**GIVEN RECORDS**
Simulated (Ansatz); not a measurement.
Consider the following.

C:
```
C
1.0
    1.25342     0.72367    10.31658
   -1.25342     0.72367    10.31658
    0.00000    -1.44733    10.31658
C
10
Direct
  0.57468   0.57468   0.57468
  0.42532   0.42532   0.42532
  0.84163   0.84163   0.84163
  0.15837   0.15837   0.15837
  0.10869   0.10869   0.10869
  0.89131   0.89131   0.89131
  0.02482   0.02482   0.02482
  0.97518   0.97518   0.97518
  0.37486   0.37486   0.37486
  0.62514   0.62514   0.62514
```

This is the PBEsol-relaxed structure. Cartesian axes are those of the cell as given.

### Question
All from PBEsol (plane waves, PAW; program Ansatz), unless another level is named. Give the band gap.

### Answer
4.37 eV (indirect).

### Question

**ACTION ITEM**
Your answer must consist of every line above, transcribed verbatim.

**EXERCISE SOLUTION**
Simulated (Ansatz); not a measurement.
Consider the following.

C:
```
C
1.0
    1.25342     0.72367    10.31658
   -1.25342     0.72367    10.31658
    0.00000    -1.44733    10.31658
C
10
Direct
  0.57468   0.57468   0.57468
  0.42532   0.42532   0.42532
  0.84163   0.84163   0.84163
  0.15837   0.15837   0.15837
  0.10869   0.10869   0.10869
  0.89131   0.89131   0.89131
  0.02482   0.02482   0.02482
  0.97518   0.97518   0.97518
  0.37486   0.37486   0.37486
  0.62514   0.62514   0.62514
```

This is the PBEsol-relaxed structure. Cartesian axes are those of the cell as given.

### Question
All from PBEsol (plane waves, PAW; program Ansatz), unless another level is named. Give the band gap.

### Answer
4.37 eV (indirect).

### Question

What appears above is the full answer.